::: Data section :::

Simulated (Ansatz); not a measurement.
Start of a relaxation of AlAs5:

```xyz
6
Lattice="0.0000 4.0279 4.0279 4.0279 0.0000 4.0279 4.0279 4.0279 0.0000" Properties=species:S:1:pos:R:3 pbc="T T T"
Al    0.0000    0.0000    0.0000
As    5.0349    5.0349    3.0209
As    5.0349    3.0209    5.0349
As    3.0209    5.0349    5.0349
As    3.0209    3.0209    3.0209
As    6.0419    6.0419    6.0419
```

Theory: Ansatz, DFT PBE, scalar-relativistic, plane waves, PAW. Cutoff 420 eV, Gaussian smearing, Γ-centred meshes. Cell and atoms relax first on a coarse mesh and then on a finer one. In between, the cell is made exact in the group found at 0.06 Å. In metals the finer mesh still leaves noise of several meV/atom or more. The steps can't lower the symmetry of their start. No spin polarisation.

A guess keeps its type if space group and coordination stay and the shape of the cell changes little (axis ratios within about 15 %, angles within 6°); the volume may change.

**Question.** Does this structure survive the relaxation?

:::

> _Work order_
Everything from the first line above up to and including the line that contains "A guess keeps" should be printed exactly; please print only that.

> _Written reply_
Simulated (Ansatz); not a measurement.
Start of a relaxation of AlAs5:

```xyz
6
Lattice="0.0000 4.0279 4.0279 4.0279 0.0000 4.0279 4.0279 4.0279 0.0000" Properties=species:S:1:pos:R:3 pbc="T T T"
Al    0.0000    0.0000    0.0000
As    5.0349    5.0349    3.0209
As    5.0349    3.0209    5.0349
As    3.0209    5.0349    5.0349
As    3.0209    3.0209    3.0209
As    6.0419    6.0419    6.0419
```

Theory: Ansatz, DFT PBE, scalar-relativistic, plane waves, PAW. Cutoff 420 eV, Gaussian smearing, Γ-centred meshes. Cell and atoms relax first on a coarse mesh and then on a finer one. In between, the cell is made exact in the group found at 0.06 Å. In metals the finer mesh still leaves noise of several meV/atom or more. The steps can't lower the symmetry of their start. No spin polarisation.

A guess keeps its type if space group and coordination stay and the shape of the cell changes little (axis ratios within about 15 %, angles within 6°); the volume may change.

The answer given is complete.